SUPPLIED INFORMATION:
▬▬▬

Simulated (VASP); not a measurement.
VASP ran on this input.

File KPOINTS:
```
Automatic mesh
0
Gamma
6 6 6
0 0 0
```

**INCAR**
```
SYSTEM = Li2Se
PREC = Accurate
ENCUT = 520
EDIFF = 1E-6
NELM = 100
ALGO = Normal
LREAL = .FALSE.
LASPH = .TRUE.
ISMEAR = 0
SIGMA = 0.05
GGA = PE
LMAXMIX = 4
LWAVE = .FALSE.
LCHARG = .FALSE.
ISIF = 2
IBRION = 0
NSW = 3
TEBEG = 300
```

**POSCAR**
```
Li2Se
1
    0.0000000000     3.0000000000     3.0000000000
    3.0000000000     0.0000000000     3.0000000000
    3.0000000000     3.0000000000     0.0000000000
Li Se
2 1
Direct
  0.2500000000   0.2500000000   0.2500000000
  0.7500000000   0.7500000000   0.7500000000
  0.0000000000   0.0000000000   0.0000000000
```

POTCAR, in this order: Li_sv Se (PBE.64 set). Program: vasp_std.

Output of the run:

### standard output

▬▬▬

ASSIGNMENT:
Restate verbatim the first line above and all lines after it through the line containing "Output of the"; omit the rest.

YOUR SOLUTION:
Simulated (VASP); not a measurement.
VASP ran on this input.

File KPOINTS:
```
Automatic mesh
0
Gamma
6 6 6
0 0 0
```

**INCAR**
```
SYSTEM = Li2Se
PREC = Accurate
ENCUT = 520
EDIFF = 1E-6
NELM = 100
ALGO = Normal
LREAL = .FALSE.
LASPH = .TRUE.
ISMEAR = 0
SIGMA = 0.05
GGA = PE
LMAXMIX = 4
LWAVE = .FALSE.
LCHARG = .FALSE.
ISIF = 2
IBRION = 0
NSW = 3
TEBEG = 300
```

**POSCAR**
```
Li2Se
1
    0.0000000000     3.0000000000     3.0000000000
    3.0000000000     0.0000000000     3.0000000000
    3.0000000000     3.0000000000     0.0000000000
Li Se
2 1
Direct
  0.2500000000   0.2500000000   0.2500000000
  0.7500000000   0.7500000000   0.7500000000
  0.0000000000   0.0000000000   0.0000000000
```

POTCAR, in this order: Li_sv Se (PBE.64 set). Program: vasp_std.

Output of the run:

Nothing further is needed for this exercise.